Given records
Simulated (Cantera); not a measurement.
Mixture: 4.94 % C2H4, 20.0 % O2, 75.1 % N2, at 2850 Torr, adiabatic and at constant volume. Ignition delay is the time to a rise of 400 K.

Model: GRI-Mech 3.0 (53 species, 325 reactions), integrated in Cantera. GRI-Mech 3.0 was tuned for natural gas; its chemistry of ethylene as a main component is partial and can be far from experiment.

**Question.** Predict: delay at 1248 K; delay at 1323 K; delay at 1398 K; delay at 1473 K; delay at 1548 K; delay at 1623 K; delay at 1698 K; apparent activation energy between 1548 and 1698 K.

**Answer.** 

Task item
A verbatim copy of all the entries above is requested.

Exercise result
Simulated (Cantera); not a measurement.
Mixture: 4.94 % C2H4, 20.0 % O2, 75.1 % N2, at 2850 Torr, adiabatic and at constant volume. Ignition delay is the time to a rise of 400 K.

Model: GRI-Mech 3.0 (53 species, 325 reactions), integrated in Cantera. GRI-Mech 3.0 was tuned for natural gas; its chemistry of ethylene as a main component is partial and can be far from experiment.

**Question.** Predict: delay at 1248 K; delay at 1323 K; delay at 1398 K; delay at 1473 K; delay at 1548 K; delay at 1623 K; delay at 1698 K; apparent activation energy between 1548 and 1698 K.

**Answer.** 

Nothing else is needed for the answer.